****************************************

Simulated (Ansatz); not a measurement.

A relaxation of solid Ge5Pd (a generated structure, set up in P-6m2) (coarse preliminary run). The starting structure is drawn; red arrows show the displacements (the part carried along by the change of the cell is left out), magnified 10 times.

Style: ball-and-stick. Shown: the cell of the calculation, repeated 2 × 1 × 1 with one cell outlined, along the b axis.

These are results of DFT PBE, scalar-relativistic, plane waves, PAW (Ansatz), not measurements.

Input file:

****************************************

• _Brief_:
Output the data in full, exactly as it stands.

• _Problem solution_:
Simulated (Ansatz); not a measurement.

A relaxation of solid Ge5Pd (a generated structure, set up in P-6m2) (coarse preliminary run). The starting structure is drawn; red arrows show the displacements (the part carried along by the change of the cell is left out), magnified 10 times.

Style: ball-and-stick. Shown: the cell of the calculation, repeated 2 × 1 × 1 with one cell outlined, along the b axis.

These are results of DFT PBE, scalar-relativistic, plane waves, PAW (Ansatz), not measurements.

Input file:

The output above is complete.